================================
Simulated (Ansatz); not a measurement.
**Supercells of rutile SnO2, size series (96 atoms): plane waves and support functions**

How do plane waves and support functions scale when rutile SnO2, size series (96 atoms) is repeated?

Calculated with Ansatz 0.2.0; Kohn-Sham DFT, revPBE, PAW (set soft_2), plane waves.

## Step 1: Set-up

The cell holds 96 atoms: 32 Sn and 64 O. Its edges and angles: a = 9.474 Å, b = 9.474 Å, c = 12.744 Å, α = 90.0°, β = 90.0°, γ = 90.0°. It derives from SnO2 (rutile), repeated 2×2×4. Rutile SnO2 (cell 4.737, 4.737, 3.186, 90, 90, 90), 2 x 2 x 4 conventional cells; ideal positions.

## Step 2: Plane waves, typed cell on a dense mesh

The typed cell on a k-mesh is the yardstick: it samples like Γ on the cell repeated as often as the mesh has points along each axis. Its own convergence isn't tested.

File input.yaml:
================================

### WORK TASK
Copy out the lines above exactly, beginning at the one that contains "The cell holds" and ending at the one that contains "The typed cell".

### EXERCISE RESPONSE
The cell holds 96 atoms: 32 Sn and 64 O. Its edges and angles: a = 9.474 Å, b = 9.474 Å, c = 12.744 Å, α = 90.0°, β = 90.0°, γ = 90.0°. It derives from SnO2 (rutile), repeated 2×2×4. Rutile SnO2 (cell 4.737, 4.737, 3.186, 90, 90, 90), 2 x 2 x 4 conventional cells; ideal positions.

## Step 2: Plane waves, typed cell on a dense mesh

The typed cell on a k-mesh is the yardstick: it samples like Γ on the cell repeated as often as the mesh has points along each axis. Its own convergence isn't tested.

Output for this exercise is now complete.